▶ _ACTION ITEM_
Begin with the first line of the entries below. Copy each line exactly, stopping after the one that contains "### 1. The starting structure".

▶ _DATA_
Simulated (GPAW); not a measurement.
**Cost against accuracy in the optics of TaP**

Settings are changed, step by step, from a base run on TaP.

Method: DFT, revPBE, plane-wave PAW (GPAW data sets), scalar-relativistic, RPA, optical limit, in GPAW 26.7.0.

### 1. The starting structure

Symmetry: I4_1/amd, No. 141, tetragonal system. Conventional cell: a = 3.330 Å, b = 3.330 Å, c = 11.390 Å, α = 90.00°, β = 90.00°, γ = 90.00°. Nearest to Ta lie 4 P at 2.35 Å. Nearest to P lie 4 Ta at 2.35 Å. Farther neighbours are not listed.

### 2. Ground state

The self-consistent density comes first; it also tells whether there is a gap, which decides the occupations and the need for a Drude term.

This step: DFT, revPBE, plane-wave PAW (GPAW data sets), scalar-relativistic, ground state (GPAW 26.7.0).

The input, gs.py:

▶ _ANSWER SPACE_
Simulated (GPAW); not a measurement.
**Cost against accuracy in the optics of TaP**

Settings are changed, step by step, from a base run on TaP.

Method: DFT, revPBE, plane-wave PAW (GPAW data sets), scalar-relativistic, RPA, optical limit, in GPAW 26.7.0.

### 1. The starting structure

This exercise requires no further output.